- _STORED DATA_
--------------------

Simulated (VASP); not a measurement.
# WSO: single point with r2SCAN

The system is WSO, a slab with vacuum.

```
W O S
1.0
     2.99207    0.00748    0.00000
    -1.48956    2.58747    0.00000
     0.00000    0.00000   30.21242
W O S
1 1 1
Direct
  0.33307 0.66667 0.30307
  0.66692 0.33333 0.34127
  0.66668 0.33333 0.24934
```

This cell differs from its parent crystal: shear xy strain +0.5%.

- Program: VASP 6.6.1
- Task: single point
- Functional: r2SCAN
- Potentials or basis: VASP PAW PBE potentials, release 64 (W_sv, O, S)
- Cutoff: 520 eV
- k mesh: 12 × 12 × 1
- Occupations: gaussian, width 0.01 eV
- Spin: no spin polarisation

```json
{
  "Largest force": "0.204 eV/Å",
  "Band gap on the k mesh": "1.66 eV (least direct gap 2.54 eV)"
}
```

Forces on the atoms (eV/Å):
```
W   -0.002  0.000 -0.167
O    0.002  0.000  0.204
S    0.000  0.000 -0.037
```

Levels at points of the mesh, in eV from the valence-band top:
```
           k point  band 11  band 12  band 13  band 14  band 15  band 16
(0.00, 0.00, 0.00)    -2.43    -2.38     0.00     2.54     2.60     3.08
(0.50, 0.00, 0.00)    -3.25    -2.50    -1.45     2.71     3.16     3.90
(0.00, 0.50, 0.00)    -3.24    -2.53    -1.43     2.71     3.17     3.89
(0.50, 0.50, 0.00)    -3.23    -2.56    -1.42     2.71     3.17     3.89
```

--------------------

- _ACTION ITEM_
The records above are to be repeated in full, word for word.

- _WRITTEN REPLY_
Simulated (VASP); not a measurement.
# WSO: single point with r2SCAN

The system is WSO, a slab with vacuum.

```
W O S
1.0
     2.99207    0.00748    0.00000
    -1.48956    2.58747    0.00000
     0.00000    0.00000   30.21242
W O S
1 1 1
Direct
  0.33307 0.66667 0.30307
  0.66692 0.33333 0.34127
  0.66668 0.33333 0.24934
```

This cell differs from its parent crystal: shear xy strain +0.5%.

- Program: VASP 6.6.1
- Task: single point
- Functional: r2SCAN
- Potentials or basis: VASP PAW PBE potentials, release 64 (W_sv, O, S)
- Cutoff: 520 eV
- k mesh: 12 × 12 × 1
- Occupations: gaussian, width 0.01 eV
- Spin: no spin polarisation

```json
{
  "Largest force": "0.204 eV/Å",
  "Band gap on the k mesh": "1.66 eV (least direct gap 2.54 eV)"
}
```

Forces on the atoms (eV/Å):
```
W   -0.002  0.000 -0.167
O    0.002  0.000  0.204
S    0.000  0.000 -0.037
```

Levels at points of the mesh, in eV from the valence-band top:
```
           k point  band 11  band 12  band 13  band 14  band 15  band 16
(0.00, 0.00, 0.00)    -2.43    -2.38     0.00     2.54     2.60     3.08
(0.50, 0.00, 0.00)    -3.25    -2.50    -1.45     2.71     3.16     3.90
(0.00, 0.50, 0.00)    -3.24    -2.53    -1.43     2.71     3.17     3.89
(0.50, 0.50, 0.00)    -3.23    -2.56    -1.42     2.71     3.17     3.89
```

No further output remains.